_Exercise_. Repeat each record below exactly as given.

_Recorded information_.
━━━━

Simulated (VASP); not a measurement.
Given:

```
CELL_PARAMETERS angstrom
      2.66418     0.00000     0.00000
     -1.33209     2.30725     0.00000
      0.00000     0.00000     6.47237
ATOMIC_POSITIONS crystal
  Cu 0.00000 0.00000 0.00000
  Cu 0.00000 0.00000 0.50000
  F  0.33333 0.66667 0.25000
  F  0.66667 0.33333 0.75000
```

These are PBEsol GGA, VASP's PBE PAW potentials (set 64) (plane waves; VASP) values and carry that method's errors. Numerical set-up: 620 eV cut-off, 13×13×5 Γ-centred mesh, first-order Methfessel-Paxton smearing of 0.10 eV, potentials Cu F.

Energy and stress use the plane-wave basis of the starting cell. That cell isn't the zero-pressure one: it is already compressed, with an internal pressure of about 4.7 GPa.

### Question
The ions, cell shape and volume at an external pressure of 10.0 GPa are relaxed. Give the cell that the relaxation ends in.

━━━━

_Worked solution_.
Simulated (VASP); not a measurement.
Given:

```
CELL_PARAMETERS angstrom
      2.66418     0.00000     0.00000
     -1.33209     2.30725     0.00000
      0.00000     0.00000     6.47237
ATOMIC_POSITIONS crystal
  Cu 0.00000 0.00000 0.00000
  Cu 0.00000 0.00000 0.50000
  F  0.33333 0.66667 0.25000
  F  0.66667 0.33333 0.75000
```

These are PBEsol GGA, VASP's PBE PAW potentials (set 64) (plane waves; VASP) values and carry that method's errors. Numerical set-up: 620 eV cut-off, 13×13×5 Γ-centred mesh, first-order Methfessel-Paxton smearing of 0.10 eV, potentials Cu F.

Energy and stress use the plane-wave basis of the starting cell. That cell isn't the zero-pressure one: it is already compressed, with an internal pressure of about 4.7 GPa.

### Question
The ions, cell shape and volume at an external pressure of 10.0 GPa are relaxed. Give the cell that the relaxation ends in.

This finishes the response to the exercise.